==*==
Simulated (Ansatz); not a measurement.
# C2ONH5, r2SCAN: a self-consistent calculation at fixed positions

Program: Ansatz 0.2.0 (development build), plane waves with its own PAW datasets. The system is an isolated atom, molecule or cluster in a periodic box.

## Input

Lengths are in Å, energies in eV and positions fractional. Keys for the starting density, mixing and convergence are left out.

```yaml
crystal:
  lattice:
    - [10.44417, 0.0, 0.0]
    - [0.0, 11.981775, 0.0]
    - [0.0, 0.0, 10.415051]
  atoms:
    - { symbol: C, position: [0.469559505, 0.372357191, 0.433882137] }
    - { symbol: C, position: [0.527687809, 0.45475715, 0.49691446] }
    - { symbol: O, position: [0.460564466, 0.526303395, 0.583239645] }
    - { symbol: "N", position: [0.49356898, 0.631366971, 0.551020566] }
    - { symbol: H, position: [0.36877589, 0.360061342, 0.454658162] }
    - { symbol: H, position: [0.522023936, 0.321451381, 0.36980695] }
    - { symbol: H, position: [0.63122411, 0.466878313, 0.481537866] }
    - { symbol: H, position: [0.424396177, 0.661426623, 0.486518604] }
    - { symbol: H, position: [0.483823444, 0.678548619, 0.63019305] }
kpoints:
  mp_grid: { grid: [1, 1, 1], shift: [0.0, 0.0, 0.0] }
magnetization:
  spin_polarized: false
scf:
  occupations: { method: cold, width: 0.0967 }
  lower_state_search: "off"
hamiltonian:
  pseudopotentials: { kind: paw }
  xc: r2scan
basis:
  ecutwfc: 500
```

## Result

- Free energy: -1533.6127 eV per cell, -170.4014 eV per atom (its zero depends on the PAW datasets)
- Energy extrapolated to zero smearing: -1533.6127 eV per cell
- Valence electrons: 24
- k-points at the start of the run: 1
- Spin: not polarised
==*==

◆ **Exercise**
Above are the lines; repeat exactly the ones from the line containing "- Valence electrons: 24" down to the line containing "- k-points at the start of the run: 1", both inclusive.

◆ **Exercise response**
- Valence electrons: 24
- k-points at the start of the run: 1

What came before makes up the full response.